__WORK REQUEST__: The response should be the lines of the data, starting at the first and ending at the one that contains "- Valence electrons: 138", copied without change.

__DATASET ENTRIES__:
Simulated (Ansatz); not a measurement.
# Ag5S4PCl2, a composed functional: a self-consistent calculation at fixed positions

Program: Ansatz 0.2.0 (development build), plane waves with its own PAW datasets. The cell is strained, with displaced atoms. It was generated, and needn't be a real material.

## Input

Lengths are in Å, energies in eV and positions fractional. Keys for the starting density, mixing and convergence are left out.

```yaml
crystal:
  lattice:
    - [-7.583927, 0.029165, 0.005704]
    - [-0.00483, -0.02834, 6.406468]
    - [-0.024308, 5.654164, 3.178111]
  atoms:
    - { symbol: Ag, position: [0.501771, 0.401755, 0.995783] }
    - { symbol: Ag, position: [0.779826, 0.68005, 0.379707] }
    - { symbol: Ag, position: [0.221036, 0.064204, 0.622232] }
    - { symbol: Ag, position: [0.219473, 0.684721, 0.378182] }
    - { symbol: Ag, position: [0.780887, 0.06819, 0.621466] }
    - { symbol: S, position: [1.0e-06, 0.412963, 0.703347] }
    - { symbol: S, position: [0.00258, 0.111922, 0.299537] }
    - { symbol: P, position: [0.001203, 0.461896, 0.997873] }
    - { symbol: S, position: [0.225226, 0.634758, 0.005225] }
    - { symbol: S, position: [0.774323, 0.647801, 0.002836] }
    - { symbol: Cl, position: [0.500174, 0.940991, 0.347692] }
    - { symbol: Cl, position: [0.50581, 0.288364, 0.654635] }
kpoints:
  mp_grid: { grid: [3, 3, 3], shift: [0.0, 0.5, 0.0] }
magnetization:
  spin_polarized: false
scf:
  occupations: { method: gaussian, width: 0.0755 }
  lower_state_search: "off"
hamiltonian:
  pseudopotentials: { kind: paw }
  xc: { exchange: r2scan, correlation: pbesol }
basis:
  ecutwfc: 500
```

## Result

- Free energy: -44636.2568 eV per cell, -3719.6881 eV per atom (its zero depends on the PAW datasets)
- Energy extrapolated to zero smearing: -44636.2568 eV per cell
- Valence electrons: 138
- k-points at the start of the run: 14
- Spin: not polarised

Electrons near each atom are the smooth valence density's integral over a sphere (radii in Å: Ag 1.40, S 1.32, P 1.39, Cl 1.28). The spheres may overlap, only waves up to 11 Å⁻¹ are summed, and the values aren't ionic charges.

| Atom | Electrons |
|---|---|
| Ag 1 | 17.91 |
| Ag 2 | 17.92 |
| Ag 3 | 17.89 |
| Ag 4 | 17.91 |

__EXERCISE RESPONSE__:
Simulated (Ansatz); not a measurement.
# Ag5S4PCl2, a composed functional: a self-consistent calculation at fixed positions

Program: Ansatz 0.2.0 (development build), plane waves with its own PAW datasets. The cell is strained, with displaced atoms. It was generated, and needn't be a real material.

## Input

Lengths are in Å, energies in eV and positions fractional. Keys for the starting density, mixing and convergence are left out.

```yaml
crystal:
  lattice:
    - [-7.583927, 0.029165, 0.005704]
    - [-0.00483, -0.02834, 6.406468]
    - [-0.024308, 5.654164, 3.178111]
  atoms:
    - { symbol: Ag, position: [0.501771, 0.401755, 0.995783] }
    - { symbol: Ag, position: [0.779826, 0.68005, 0.379707] }
    - { symbol: Ag, position: [0.221036, 0.064204, 0.622232] }
    - { symbol: Ag, position: [0.219473, 0.684721, 0.378182] }
    - { symbol: Ag, position: [0.780887, 0.06819, 0.621466] }
    - { symbol: S, position: [1.0e-06, 0.412963, 0.703347] }
    - { symbol: S, position: [0.00258, 0.111922, 0.299537] }
    - { symbol: P, position: [0.001203, 0.461896, 0.997873] }
    - { symbol: S, position: [0.225226, 0.634758, 0.005225] }
    - { symbol: S, position: [0.774323, 0.647801, 0.002836] }
    - { symbol: Cl, position: [0.500174, 0.940991, 0.347692] }
    - { symbol: Cl, position: [0.50581, 0.288364, 0.654635] }
kpoints:
  mp_grid: { grid: [3, 3, 3], shift: [0.0, 0.5, 0.0] }
magnetization:
  spin_polarized: false
scf:
  occupations: { method: gaussian, width: 0.0755 }
  lower_state_search: "off"
hamiltonian:
  pseudopotentials: { kind: paw }
  xc: { exchange: r2scan, correlation: pbesol }
basis:
  ecutwfc: 500
```

## Result

- Free energy: -44636.2568 eV per cell, -3719.6881 eV per atom (its zero depends on the PAW datasets)
- Energy extrapolated to zero smearing: -44636.2568 eV per cell
- Valence electrons: 138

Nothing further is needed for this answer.